Top of Record excerpts

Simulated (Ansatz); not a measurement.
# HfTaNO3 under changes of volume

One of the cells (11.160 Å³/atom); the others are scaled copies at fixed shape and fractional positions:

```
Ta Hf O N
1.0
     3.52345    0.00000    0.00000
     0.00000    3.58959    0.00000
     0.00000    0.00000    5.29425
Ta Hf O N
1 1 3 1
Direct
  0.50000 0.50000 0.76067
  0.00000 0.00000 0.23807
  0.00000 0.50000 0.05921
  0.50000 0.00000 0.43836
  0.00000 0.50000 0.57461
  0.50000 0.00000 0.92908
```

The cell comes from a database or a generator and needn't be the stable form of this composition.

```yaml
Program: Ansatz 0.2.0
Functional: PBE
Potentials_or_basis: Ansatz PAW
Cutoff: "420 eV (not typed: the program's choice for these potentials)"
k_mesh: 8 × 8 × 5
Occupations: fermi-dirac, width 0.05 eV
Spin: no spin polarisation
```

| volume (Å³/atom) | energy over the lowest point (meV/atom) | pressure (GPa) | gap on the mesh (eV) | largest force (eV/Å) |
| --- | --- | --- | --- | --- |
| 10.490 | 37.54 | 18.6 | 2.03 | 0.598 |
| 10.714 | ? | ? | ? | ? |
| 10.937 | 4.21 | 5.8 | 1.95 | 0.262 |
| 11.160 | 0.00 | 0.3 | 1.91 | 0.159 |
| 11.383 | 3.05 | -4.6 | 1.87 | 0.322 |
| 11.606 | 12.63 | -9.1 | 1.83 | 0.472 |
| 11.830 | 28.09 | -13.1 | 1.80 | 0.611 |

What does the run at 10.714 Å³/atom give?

Bottom of Record excerpts

## [Activity]
Your answer should consist only of the lines above between the line holding "1.91 | 0.159 |" and the line holding "1.80 | 0.611 |", inclusive, each transcribed exactly.

## [Answer box]
| 11.160 | 0.00 | 0.3 | 1.91 | 0.159 |
| 11.383 | 3.05 | -4.6 | 1.87 | 0.322 |
| 11.606 | 12.63 | -9.1 | 1.83 | 0.472 |
| 11.830 | 28.09 | -13.1 | 1.80 | 0.611 |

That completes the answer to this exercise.